## Dataset entries
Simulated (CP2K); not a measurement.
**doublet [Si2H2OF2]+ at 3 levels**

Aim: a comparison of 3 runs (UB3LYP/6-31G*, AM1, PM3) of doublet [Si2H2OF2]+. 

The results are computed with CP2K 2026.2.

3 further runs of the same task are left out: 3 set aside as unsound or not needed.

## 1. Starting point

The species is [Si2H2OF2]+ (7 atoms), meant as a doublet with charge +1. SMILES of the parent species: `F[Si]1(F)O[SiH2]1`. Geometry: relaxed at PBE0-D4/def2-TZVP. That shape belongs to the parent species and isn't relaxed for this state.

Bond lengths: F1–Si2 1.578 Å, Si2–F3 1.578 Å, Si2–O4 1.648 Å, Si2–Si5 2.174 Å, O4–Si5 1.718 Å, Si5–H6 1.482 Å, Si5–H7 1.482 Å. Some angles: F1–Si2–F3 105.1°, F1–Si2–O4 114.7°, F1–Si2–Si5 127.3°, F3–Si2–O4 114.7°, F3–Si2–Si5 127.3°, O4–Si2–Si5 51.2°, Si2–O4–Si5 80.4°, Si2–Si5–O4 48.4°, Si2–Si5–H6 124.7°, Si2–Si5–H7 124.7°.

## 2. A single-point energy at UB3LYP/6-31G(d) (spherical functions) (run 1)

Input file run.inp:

## Assigned task
Reproduce each record exactly as it appears.

## Reply
Simulated (CP2K); not a measurement.
**doublet [Si2H2OF2]+ at 3 levels**

Aim: a comparison of 3 runs (UB3LYP/6-31G*, AM1, PM3) of doublet [Si2H2OF2]+. 

The results are computed with CP2K 2026.2.

3 further runs of the same task are left out: 3 set aside as unsound or not needed.

## 1. Starting point

The species is [Si2H2OF2]+ (7 atoms), meant as a doublet with charge +1. SMILES of the parent species: `F[Si]1(F)O[SiH2]1`. Geometry: relaxed at PBE0-D4/def2-TZVP. That shape belongs to the parent species and isn't relaxed for this state.

Bond lengths: F1–Si2 1.578 Å, Si2–F3 1.578 Å, Si2–O4 1.648 Å, Si2–Si5 2.174 Å, O4–Si5 1.718 Å, Si5–H6 1.482 Å, Si5–H7 1.482 Å. Some angles: F1–Si2–F3 105.1°, F1–Si2–O4 114.7°, F1–Si2–Si5 127.3°, F3–Si2–O4 114.7°, F3–Si2–Si5 127.3°, O4–Si2–Si5 51.2°, Si2–O4–Si5 80.4°, Si2–Si5–O4 48.4°, Si2–Si5–H6 124.7°, Si2–Si5–H7 124.7°.

## 2. A single-point energy at UB3LYP/6-31G(d) (spherical functions) (run 1)

Input file run.inp:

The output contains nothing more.